-- DATA EXTRACTS --
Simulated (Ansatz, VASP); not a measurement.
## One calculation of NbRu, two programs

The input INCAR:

-- ACTIVITY --
Every record, from the first to the last, should be transcribed exactly.

-- RESPONSE BOX --
Simulated (Ansatz, VASP); not a measurement.
## One calculation of NbRu, two programs

The input INCAR:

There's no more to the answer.